**Given entries**
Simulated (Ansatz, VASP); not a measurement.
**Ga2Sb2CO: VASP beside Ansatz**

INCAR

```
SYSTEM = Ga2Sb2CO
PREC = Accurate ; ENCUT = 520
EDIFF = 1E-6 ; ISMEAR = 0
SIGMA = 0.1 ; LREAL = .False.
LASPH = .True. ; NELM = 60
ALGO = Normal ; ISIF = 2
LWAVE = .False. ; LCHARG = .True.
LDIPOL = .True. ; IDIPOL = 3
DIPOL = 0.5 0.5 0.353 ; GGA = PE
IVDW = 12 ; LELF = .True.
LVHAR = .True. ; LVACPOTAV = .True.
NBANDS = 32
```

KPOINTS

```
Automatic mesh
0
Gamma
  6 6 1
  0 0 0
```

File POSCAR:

**Work request**
Mind each word and retype the entire listing above.

**Answer area**
Simulated (Ansatz, VASP); not a measurement.
**Ga2Sb2CO: VASP beside Ansatz**

INCAR

```
SYSTEM = Ga2Sb2CO
PREC = Accurate ; ENCUT = 520
EDIFF = 1E-6 ; ISMEAR = 0
SIGMA = 0.1 ; LREAL = .False.
LASPH = .True. ; NELM = 60
ALGO = Normal ; ISIF = 2
LWAVE = .False. ; LCHARG = .True.
LDIPOL = .True. ; IDIPOL = 3
DIPOL = 0.5 0.5 0.353 ; GGA = PE
IVDW = 12 ; LELF = .True.
LVHAR = .True. ; LVACPOTAV = .True.
NBANDS = 32
```

KPOINTS

```
Automatic mesh
0
Gamma
  6 6 1
  0 0 0
```

File POSCAR:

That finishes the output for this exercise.